#### [Assigned task]
Those lines of the material below that fall between its first line and the line with "The cell below", both included, are to be repeated exactly.

#### [Information shown]
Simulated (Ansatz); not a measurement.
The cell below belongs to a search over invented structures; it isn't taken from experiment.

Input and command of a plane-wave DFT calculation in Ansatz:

#### [Answer section]
Simulated (Ansatz); not a measurement.
The cell below belongs to a search over invented structures; it isn't taken from experiment.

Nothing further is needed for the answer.